Required action = Would you copy the material below word for word, beginning with its first line and ending with the line that contains "# BiRu, PBE: a"?

• • •
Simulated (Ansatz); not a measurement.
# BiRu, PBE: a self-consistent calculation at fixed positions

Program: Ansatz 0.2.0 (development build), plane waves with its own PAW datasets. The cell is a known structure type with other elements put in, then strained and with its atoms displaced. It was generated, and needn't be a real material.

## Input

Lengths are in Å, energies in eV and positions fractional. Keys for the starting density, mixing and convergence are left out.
• • •

Response box =
Simulated (Ansatz); not a measurement.
# BiRu, PBE: a self-consistent calculation at fixed positions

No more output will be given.